### Work order
The required output is the complete data, repeated without alteration.

### Given data
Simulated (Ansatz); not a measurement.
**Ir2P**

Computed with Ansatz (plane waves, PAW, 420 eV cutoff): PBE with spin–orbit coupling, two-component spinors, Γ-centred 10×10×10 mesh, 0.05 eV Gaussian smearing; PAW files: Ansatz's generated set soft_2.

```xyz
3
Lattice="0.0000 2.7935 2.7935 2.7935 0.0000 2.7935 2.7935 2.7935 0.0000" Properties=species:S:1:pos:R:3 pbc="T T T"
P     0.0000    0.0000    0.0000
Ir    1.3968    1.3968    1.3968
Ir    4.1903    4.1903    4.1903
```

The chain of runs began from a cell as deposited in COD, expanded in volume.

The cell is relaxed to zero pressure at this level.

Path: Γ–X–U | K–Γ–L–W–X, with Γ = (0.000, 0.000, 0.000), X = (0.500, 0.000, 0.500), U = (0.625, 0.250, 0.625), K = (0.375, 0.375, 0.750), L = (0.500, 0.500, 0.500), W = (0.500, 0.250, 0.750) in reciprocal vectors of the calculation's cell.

### Exercise solution
Simulated (Ansatz); not a measurement.
**Ir2P**

Computed with Ansatz (plane waves, PAW, 420 eV cutoff): PBE with spin–orbit coupling, two-component spinors, Γ-centred 10×10×10 mesh, 0.05 eV Gaussian smearing; PAW files: Ansatz's generated set soft_2.

```xyz
3
Lattice="0.0000 2.7935 2.7935 2.7935 0.0000 2.7935 2.7935 2.7935 0.0000" Properties=species:S:1:pos:R:3 pbc="T T T"
P     0.0000    0.0000    0.0000
Ir    1.3968    1.3968    1.3968
Ir    4.1903    4.1903    4.1903
```

The chain of runs began from a cell as deposited in COD, expanded in volume.

The cell is relaxed to zero pressure at this level.

Path: Γ–X–U | K–Γ–L–W–X, with Γ = (0.000, 0.000, 0.000), X = (0.500, 0.000, 0.500), U = (0.625, 0.250, 0.625), K = (0.375, 0.375, 0.750), L = (0.500, 0.500, 0.500), W = (0.500, 0.250, 0.750) in reciprocal vectors of the calculation's cell.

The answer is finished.